## EXERCISE
Please copy exactly the lines that run from the start of the entries to the line containing "POTCAR, in this", inclusive.

## RECORD EXCERPTS
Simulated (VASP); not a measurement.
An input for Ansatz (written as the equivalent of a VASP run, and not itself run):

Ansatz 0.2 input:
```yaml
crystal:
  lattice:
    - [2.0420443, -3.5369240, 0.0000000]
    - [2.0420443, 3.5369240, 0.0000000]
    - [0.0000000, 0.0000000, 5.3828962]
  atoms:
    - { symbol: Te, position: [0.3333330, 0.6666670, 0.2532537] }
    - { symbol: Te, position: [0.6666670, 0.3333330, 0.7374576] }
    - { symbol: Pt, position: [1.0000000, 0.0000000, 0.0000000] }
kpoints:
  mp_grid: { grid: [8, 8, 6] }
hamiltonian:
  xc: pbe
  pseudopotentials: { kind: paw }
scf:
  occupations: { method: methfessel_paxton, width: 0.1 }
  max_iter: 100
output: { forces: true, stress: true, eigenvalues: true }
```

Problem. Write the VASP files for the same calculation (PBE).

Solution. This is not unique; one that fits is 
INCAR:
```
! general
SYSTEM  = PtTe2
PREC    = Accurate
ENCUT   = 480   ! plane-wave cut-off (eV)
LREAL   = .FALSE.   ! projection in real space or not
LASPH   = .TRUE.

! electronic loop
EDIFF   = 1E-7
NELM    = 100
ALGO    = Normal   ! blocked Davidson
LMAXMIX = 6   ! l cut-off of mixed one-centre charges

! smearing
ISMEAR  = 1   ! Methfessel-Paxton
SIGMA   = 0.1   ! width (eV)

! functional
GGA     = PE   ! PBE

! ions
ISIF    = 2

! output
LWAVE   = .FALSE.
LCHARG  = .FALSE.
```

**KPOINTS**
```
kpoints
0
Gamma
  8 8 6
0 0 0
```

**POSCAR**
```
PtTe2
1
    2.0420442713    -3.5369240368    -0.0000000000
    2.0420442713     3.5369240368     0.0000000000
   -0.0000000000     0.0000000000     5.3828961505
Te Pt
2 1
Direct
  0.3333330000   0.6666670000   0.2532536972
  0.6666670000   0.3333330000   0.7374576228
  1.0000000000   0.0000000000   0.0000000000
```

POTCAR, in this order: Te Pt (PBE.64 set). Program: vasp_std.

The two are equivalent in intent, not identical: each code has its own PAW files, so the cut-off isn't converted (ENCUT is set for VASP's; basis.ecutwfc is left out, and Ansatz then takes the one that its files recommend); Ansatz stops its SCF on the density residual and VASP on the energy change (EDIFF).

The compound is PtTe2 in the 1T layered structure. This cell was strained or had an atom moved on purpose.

## TASK OUTPUT
Simulated (VASP); not a measurement.
An input for Ansatz (written as the equivalent of a VASP run, and not itself run):

Ansatz 0.2 input:
```yaml
crystal:
  lattice:
    - [2.0420443, -3.5369240, 0.0000000]
    - [2.0420443, 3.5369240, 0.0000000]
    - [0.0000000, 0.0000000, 5.3828962]
  atoms:
    - { symbol: Te, position: [0.3333330, 0.6666670, 0.2532537] }
    - { symbol: Te, position: [0.6666670, 0.3333330, 0.7374576] }
    - { symbol: Pt, position: [1.0000000, 0.0000000, 0.0000000] }
kpoints:
  mp_grid: { grid: [8, 8, 6] }
hamiltonian:
  xc: pbe
  pseudopotentials: { kind: paw }
scf:
  occupations: { method: methfessel_paxton, width: 0.1 }
  max_iter: 100
output: { forces: true, stress: true, eigenvalues: true }
```

Problem. Write the VASP files for the same calculation (PBE).

Solution. This is not unique; one that fits is 
INCAR:
```
! general
SYSTEM  = PtTe2
PREC    = Accurate
ENCUT   = 480   ! plane-wave cut-off (eV)
LREAL   = .FALSE.   ! projection in real space or not
LASPH   = .TRUE.

! electronic loop
EDIFF   = 1E-7
NELM    = 100
ALGO    = Normal   ! blocked Davidson
LMAXMIX = 6   ! l cut-off of mixed one-centre charges

! smearing
ISMEAR  = 1   ! Methfessel-Paxton
SIGMA   = 0.1   ! width (eV)

! functional
GGA     = PE   ! PBE

! ions
ISIF    = 2

! output
LWAVE   = .FALSE.
LCHARG  = .FALSE.
```

**KPOINTS**
```
kpoints
0
Gamma
  8 8 6
0 0 0
```

**POSCAR**
```
PtTe2
1
    2.0420442713    -3.5369240368    -0.0000000000
    2.0420442713     3.5369240368     0.0000000000
   -0.0000000000     0.0000000000     5.3828961505
Te Pt
2 1
Direct
  0.3333330000   0.6666670000   0.2532536972
  0.6666670000   0.3333330000   0.7374576228
  1.0000000000   0.0000000000   0.0000000000
```

POTCAR, in this order: Te Pt (PBE.64 set). Program: vasp_std.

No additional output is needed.